Activity. The entries below contain a line with "0.03 | 0.15 |" and a line with "0.10 | 0.16 |". Quote exactly those two lines and all lines between them.

# # # #

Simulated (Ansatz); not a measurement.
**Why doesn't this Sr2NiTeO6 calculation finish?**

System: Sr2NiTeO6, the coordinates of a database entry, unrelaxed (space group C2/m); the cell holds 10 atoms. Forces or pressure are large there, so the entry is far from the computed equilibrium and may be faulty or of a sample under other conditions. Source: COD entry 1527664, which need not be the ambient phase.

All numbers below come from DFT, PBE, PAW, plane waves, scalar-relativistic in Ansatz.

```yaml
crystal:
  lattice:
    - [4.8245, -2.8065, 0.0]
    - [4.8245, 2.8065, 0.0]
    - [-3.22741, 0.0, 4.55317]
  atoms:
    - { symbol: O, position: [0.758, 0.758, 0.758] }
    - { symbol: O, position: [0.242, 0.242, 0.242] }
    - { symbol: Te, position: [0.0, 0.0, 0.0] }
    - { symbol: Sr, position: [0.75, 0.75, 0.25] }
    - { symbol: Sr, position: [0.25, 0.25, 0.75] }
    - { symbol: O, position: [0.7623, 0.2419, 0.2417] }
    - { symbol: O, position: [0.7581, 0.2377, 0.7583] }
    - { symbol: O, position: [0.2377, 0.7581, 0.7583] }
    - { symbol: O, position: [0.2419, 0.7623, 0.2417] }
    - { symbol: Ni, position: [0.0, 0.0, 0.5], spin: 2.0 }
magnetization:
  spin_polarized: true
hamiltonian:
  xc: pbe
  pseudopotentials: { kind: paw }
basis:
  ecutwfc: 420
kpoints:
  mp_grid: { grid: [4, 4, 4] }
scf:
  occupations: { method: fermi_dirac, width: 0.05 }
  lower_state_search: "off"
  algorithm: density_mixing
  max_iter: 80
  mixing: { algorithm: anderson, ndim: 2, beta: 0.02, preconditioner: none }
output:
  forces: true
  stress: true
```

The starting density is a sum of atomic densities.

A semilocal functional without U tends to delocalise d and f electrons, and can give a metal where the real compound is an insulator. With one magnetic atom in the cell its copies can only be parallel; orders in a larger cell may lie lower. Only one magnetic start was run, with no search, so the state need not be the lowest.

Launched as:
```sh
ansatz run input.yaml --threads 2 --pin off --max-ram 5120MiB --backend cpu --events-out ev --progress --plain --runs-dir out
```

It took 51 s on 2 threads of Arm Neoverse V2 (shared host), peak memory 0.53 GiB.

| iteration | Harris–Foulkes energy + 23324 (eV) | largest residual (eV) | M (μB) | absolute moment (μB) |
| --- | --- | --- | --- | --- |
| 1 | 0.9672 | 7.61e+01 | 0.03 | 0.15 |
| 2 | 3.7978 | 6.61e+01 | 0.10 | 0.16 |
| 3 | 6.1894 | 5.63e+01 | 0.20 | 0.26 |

# # # #

Exercise solution.
| 1 | 0.9672 | 7.61e+01 | 0.03 | 0.15 |
| 2 | 3.7978 | 6.61e+01 | 0.10 | 0.16 |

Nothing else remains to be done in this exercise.